→ RECORDS PROVIDED
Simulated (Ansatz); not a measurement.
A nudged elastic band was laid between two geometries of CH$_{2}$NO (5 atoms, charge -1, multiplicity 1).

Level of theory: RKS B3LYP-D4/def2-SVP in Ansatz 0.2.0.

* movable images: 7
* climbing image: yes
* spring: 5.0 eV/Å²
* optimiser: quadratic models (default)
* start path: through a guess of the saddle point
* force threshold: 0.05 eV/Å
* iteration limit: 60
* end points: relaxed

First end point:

→ ASSIGNED TASK
Repeat the whole listing exactly, keeping every line intact.

→ RESPONSE BOX
Simulated (Ansatz); not a measurement.
A nudged elastic band was laid between two geometries of CH$_{2}$NO (5 atoms, charge -1, multiplicity 1).

Level of theory: RKS B3LYP-D4/def2-SVP in Ansatz 0.2.0.

* movable images: 7
* climbing image: yes
* spring: 5.0 eV/Å²
* optimiser: quadratic models (default)
* start path: through a guess of the saddle point
* force threshold: 0.05 eV/Å
* iteration limit: 60
* end points: relaxed

First end point:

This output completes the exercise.